■ WORK ITEM
Nothing outside the stretch is wanted. Repeat exactly the lines of the listing below from the one that contains "### Question" through the one that contains "P = (3/2)B₀(x^(7/2)", both ends included.

■ RECORDED DATA
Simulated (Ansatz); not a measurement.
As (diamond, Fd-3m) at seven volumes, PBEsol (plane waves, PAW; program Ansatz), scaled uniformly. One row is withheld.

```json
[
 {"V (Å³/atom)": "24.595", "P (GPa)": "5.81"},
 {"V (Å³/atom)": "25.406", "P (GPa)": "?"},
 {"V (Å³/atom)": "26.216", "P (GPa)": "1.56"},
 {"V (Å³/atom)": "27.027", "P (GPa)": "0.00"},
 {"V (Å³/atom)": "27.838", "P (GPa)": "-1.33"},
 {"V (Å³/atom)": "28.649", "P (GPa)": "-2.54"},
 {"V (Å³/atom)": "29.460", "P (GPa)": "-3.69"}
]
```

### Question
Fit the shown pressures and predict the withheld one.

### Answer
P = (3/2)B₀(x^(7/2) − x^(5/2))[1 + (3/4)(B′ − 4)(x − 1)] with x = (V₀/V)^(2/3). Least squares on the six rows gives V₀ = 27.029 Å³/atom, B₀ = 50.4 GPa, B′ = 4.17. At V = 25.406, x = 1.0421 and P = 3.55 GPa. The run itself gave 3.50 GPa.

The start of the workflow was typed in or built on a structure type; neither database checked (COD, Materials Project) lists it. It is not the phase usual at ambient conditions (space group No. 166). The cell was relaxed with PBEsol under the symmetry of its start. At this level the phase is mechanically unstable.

■ ANSWER AREA
### Question
Fit the shown pressures and predict the withheld one.

### Answer
P = (3/2)B₀(x^(7/2) − x^(5/2))[1 + (3/4)(B′ − 4)(x − 1)] with x = (V₀/V)^(2/3). Least squares on the six rows gives V₀ = 27.029 Å³/atom, B₀ = 50.4 GPa, B′ = 4.17. At V = 25.406, x = 1.0421 and P = 3.55 GPa. The run itself gave 3.50 GPa.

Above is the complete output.